Work request — Return every entry below exactly as written.

++++ Records provided

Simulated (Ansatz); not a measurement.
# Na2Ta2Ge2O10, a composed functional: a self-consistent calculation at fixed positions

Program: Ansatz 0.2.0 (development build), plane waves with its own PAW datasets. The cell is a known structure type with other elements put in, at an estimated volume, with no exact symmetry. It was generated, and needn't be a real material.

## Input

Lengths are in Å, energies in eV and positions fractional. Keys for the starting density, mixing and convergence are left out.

++++++++

Task result —
Simulated (Ansatz); not a measurement.
# Na2Ta2Ge2O10, a composed functional: a self-consistent calculation at fixed positions

Program: Ansatz 0.2.0 (development build), plane waves with its own PAW datasets. The cell is a known structure type with other elements put in, at an estimated volume, with no exact symmetry. It was generated, and needn't be a real material.

## Input

Lengths are in Å, energies in eV and positions fractional. Keys for the starting density, mixing and convergence are left out.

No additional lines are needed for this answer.